▸ Exercise: Restate word for word the lines that begin the listing and end with the line holding "1862 | 0.0 |".

--- Record excerpts Enclosed Below ---
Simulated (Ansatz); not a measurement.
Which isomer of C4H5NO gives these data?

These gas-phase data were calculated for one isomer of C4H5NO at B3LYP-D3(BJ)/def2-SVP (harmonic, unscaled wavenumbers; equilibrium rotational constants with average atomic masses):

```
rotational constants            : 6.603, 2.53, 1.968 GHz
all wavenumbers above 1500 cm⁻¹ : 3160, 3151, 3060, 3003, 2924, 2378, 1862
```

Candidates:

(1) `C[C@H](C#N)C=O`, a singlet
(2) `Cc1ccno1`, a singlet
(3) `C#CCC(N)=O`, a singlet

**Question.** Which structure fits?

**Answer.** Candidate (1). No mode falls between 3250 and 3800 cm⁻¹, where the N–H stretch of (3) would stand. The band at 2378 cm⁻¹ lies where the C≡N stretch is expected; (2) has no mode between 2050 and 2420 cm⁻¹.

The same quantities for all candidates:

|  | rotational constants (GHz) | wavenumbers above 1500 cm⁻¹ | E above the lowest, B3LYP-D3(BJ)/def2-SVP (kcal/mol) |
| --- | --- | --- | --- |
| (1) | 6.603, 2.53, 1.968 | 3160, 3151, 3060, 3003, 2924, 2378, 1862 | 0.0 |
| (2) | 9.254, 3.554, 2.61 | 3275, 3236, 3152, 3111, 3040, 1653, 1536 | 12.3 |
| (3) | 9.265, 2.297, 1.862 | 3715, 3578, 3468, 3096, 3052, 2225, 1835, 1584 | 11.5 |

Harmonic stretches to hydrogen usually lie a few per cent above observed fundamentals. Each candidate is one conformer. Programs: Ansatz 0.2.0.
--- End of Enclosed Record excerpts ---

▸ Solution:
Simulated (Ansatz); not a measurement.
Which isomer of C4H5NO gives these data?

These gas-phase data were calculated for one isomer of C4H5NO at B3LYP-D3(BJ)/def2-SVP (harmonic, unscaled wavenumbers; equilibrium rotational constants with average atomic masses):

```
rotational constants            : 6.603, 2.53, 1.968 GHz
all wavenumbers above 1500 cm⁻¹ : 3160, 3151, 3060, 3003, 2924, 2378, 1862
```

Candidates:

(1) `C[C@H](C#N)C=O`, a singlet
(2) `Cc1ccno1`, a singlet
(3) `C#CCC(N)=O`, a singlet

**Question.** Which structure fits?

**Answer.** Candidate (1). No mode falls between 3250 and 3800 cm⁻¹, where the N–H stretch of (3) would stand. The band at 2378 cm⁻¹ lies where the C≡N stretch is expected; (2) has no mode between 2050 and 2420 cm⁻¹.

The same quantities for all candidates:

|  | rotational constants (GHz) | wavenumbers above 1500 cm⁻¹ | E above the lowest, B3LYP-D3(BJ)/def2-SVP (kcal/mol) |
| --- | --- | --- | --- |
| (1) | 6.603, 2.53, 1.968 | 3160, 3151, 3060, 3003, 2924, 2378, 1862 | 0.0 |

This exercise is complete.